RECORDS SUPPLIED =>
————

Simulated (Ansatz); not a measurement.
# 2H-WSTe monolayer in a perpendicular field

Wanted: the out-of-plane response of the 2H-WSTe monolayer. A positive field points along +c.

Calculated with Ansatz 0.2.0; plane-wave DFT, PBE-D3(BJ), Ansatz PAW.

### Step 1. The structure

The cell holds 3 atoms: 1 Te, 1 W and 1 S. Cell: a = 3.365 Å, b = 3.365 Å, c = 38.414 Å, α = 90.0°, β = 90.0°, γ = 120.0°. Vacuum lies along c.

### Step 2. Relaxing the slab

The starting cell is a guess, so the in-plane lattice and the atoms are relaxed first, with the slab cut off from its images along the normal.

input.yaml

————

WORK REQUEST => Retype every line of the listing above exactly as given.

TASK RESPONSE =>
Simulated (Ansatz); not a measurement.
# 2H-WSTe monolayer in a perpendicular field

Wanted: the out-of-plane response of the 2H-WSTe monolayer. A positive field points along +c.

Calculated with Ansatz 0.2.0; plane-wave DFT, PBE-D3(BJ), Ansatz PAW.

### Step 1. The structure

The cell holds 3 atoms: 1 Te, 1 W and 1 S. Cell: a = 3.365 Å, b = 3.365 Å, c = 38.414 Å, α = 90.0°, β = 90.0°, γ = 120.0°. Vacuum lies along c.

### Step 2. Relaxing the slab

The starting cell is a guess, so the in-plane lattice and the atoms are relaxed first, with the slab cut off from its images along the normal.

input.yaml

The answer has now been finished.